→ ASSIGNED TASK:
From the entries below, transcribe exactly the lines between the line holding "symmetry | x | y | z |" and the line holding "Task: Where do the absorption lines lie?", inclusive; skip all other lines.

→ THE DATA:
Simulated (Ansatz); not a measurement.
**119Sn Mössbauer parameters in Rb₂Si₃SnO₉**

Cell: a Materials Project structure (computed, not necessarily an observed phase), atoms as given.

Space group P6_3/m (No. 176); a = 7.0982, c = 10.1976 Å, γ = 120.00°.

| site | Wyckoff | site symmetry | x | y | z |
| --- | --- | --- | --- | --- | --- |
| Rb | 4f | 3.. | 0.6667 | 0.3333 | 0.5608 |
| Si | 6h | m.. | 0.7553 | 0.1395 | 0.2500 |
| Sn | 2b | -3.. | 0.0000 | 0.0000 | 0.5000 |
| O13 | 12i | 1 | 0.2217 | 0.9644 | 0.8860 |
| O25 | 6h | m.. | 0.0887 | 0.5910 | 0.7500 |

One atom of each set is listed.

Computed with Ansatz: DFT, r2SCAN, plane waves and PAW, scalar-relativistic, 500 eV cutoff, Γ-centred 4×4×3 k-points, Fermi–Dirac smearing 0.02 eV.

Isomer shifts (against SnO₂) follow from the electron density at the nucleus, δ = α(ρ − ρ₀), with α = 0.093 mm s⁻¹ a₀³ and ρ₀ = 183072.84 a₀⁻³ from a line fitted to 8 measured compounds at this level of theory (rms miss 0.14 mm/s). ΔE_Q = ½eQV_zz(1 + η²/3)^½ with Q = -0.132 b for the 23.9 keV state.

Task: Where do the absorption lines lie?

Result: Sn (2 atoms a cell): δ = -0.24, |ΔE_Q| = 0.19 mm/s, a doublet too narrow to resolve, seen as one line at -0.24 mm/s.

→ RESULT:
| site | Wyckoff | site symmetry | x | y | z |
| --- | --- | --- | --- | --- | --- |
| Rb | 4f | 3.. | 0.6667 | 0.3333 | 0.5608 |
| Si | 6h | m.. | 0.7553 | 0.1395 | 0.2500 |
| Sn | 2b | -3.. | 0.0000 | 0.0000 | 0.5000 |
| O13 | 12i | 1 | 0.2217 | 0.9644 | 0.8860 |
| O25 | 6h | m.. | 0.0887 | 0.5910 | 0.7500 |

One atom of each set is listed.

Computed with Ansatz: DFT, r2SCAN, plane waves and PAW, scalar-relativistic, 500 eV cutoff, Γ-centred 4×4×3 k-points, Fermi–Dirac smearing 0.02 eV.

Isomer shifts (against SnO₂) follow from the electron density at the nucleus, δ = α(ρ − ρ₀), with α = 0.093 mm s⁻¹ a₀³ and ρ₀ = 183072.84 a₀⁻³ from a line fitted to 8 measured compounds at this level of theory (rms miss 0.14 mm/s). ΔE_Q = ½eQV_zz(1 + η²/3)^½ with Q = -0.132 b for the 23.9 keV state.

Task: Where do the absorption lines lie?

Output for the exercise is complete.